_MATERIAL SHOWN:_
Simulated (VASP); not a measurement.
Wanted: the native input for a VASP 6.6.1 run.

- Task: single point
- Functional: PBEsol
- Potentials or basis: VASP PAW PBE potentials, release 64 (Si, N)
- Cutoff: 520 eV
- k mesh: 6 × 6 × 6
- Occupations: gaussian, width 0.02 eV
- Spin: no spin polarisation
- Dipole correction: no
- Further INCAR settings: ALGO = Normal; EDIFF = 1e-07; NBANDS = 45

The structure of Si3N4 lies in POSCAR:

_ACTION ITEM:_
Reproduce all of the data. Leave every line unchanged.

_EXERCISE ANSWER:_
Simulated (VASP); not a measurement.
Wanted: the native input for a VASP 6.6.1 run.

- Task: single point
- Functional: PBEsol
- Potentials or basis: VASP PAW PBE potentials, release 64 (Si, N)
- Cutoff: 520 eV
- k mesh: 6 × 6 × 6
- Occupations: gaussian, width 0.02 eV
- Spin: no spin polarisation
- Dipole correction: no
- Further INCAR settings: ALGO = Normal; EDIFF = 1e-07; NBANDS = 45

The structure of Si3N4 lies in POSCAR:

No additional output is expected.